> Assignment: Reproduce the top of the data verbatim, through and including the line that contains "204 bohr³ |".

> Dataset:
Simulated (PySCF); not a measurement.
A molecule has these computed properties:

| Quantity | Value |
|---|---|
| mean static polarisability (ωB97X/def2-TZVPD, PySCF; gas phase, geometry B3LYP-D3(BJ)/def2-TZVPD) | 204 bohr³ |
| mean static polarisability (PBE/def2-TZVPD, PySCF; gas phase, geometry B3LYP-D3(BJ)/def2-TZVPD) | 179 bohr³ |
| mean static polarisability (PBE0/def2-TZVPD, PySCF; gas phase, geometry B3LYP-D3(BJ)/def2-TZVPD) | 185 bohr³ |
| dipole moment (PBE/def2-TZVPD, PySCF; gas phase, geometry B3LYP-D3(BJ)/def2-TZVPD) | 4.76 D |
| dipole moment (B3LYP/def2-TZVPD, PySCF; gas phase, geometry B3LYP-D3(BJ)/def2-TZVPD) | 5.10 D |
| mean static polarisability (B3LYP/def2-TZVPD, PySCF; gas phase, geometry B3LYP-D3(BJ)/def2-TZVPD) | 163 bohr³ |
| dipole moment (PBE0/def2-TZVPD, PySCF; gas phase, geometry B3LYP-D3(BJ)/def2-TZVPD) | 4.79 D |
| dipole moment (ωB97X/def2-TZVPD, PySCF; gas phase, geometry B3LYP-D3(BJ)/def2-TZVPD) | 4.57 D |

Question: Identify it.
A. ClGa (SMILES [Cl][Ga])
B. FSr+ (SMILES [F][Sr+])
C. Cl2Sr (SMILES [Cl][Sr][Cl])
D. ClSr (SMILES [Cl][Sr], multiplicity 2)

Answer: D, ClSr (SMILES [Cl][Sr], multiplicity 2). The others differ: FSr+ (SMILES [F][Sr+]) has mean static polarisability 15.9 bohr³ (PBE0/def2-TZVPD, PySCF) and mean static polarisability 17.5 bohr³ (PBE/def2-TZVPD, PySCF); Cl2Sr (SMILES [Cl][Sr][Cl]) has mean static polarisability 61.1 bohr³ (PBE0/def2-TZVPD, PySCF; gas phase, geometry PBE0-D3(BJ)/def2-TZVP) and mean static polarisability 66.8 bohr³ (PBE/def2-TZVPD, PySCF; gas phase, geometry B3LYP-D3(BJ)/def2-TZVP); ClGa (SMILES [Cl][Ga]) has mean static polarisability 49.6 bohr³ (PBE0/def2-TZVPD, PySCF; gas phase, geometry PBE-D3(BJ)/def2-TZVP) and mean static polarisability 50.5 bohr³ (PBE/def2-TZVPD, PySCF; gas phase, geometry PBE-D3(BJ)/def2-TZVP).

> Problem solution:
Simulated (PySCF); not a measurement.
A molecule has these computed properties:

| Quantity | Value |
|---|---|
| mean static polarisability (ωB97X/def2-TZVPD, PySCF; gas phase, geometry B3LYP-D3(BJ)/def2-TZVPD) | 204 bohr³ |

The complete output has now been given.